(EXTRACTED INFORMATION)

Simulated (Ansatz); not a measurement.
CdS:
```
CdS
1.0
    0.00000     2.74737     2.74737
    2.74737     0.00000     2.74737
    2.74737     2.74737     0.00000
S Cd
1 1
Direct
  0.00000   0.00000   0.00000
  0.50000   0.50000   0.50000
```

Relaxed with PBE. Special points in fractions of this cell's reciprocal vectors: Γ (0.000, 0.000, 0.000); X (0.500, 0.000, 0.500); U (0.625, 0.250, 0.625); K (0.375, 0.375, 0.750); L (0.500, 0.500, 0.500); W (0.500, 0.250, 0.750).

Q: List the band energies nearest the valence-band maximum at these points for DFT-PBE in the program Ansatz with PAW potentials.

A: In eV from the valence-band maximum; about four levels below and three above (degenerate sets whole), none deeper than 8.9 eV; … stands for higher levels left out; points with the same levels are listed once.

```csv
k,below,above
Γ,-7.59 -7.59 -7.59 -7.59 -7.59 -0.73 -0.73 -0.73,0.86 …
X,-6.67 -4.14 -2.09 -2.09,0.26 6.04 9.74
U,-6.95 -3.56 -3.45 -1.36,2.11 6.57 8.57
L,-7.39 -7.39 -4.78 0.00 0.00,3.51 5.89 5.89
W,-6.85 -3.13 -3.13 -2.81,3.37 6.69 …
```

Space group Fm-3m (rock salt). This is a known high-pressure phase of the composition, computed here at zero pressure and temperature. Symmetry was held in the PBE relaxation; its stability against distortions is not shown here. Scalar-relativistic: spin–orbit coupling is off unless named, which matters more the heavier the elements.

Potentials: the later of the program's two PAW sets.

(End EXTRACTED INFORMATION)

» **EXERCISE**
Using the entries above, repeat only the lines from the one containing "Relaxed with PBE." through the one containing "Space group Fm-3m", end lines included.

» **EXERCISE SOLUTION**
Relaxed with PBE. Special points in fractions of this cell's reciprocal vectors: Γ (0.000, 0.000, 0.000); X (0.500, 0.000, 0.500); U (0.625, 0.250, 0.625); K (0.375, 0.375, 0.750); L (0.500, 0.500, 0.500); W (0.500, 0.250, 0.750).

Q: List the band energies nearest the valence-band maximum at these points for DFT-PBE in the program Ansatz with PAW potentials.

A: In eV from the valence-band maximum; about four levels below and three above (degenerate sets whole), none deeper than 8.9 eV; … stands for higher levels left out; points with the same levels are listed once.

```csv
k,below,above
Γ,-7.59 -7.59 -7.59 -7.59 -7.59 -0.73 -0.73 -0.73,0.86 …
X,-6.67 -4.14 -2.09 -2.09,0.26 6.04 9.74
U,-6.95 -3.56 -3.45 -1.36,2.11 6.57 8.57
L,-7.39 -7.39 -4.78 0.00 0.00,3.51 5.89 5.89
W,-6.85 -3.13 -3.13 -2.81,3.37 6.69 …
```

Space group Fm-3m (rock salt). This is a known high-pressure phase of the composition, computed here at zero pressure and temperature. Symmetry was held in the PBE relaxation; its stability against distortions is not shown here. Scalar-relativistic: spin–orbit coupling is off unless named, which matters more the heavier the elements.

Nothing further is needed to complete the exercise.